#### Brief
Word for word, repeat each of the records below.

#### Records provided
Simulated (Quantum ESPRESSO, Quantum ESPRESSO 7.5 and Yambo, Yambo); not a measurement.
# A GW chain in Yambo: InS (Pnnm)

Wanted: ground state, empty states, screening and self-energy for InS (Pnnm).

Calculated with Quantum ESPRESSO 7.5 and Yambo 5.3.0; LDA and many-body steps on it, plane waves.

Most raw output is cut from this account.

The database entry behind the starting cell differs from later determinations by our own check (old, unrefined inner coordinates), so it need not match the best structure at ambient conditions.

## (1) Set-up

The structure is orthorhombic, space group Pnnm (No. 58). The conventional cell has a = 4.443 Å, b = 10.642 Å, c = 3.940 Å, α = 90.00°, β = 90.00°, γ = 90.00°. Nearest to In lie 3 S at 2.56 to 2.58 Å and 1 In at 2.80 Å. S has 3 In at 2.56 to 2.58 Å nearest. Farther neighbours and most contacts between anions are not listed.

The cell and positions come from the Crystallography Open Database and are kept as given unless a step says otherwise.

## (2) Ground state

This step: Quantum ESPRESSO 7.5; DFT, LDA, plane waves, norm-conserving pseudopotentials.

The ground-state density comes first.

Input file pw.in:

#### Problem solution
Simulated (Quantum ESPRESSO, Quantum ESPRESSO 7.5 and Yambo, Yambo); not a measurement.
# A GW chain in Yambo: InS (Pnnm)

Wanted: ground state, empty states, screening and self-energy for InS (Pnnm).

Calculated with Quantum ESPRESSO 7.5 and Yambo 5.3.0; LDA and many-body steps on it, plane waves.

Most raw output is cut from this account.

The database entry behind the starting cell differs from later determinations by our own check (old, unrefined inner coordinates), so it need not match the best structure at ambient conditions.

## (1) Set-up

The structure is orthorhombic, space group Pnnm (No. 58). The conventional cell has a = 4.443 Å, b = 10.642 Å, c = 3.940 Å, α = 90.00°, β = 90.00°, γ = 90.00°. Nearest to In lie 3 S at 2.56 to 2.58 Å and 1 In at 2.80 Å. S has 3 In at 2.56 to 2.58 Å nearest. Farther neighbours and most contacts between anions are not listed.

The cell and positions come from the Crystallography Open Database and are kept as given unless a step says otherwise.

## (2) Ground state

This step: Quantum ESPRESSO 7.5; DFT, LDA, plane waves, norm-conserving pseudopotentials.

The ground-state density comes first.

Input file pw.in:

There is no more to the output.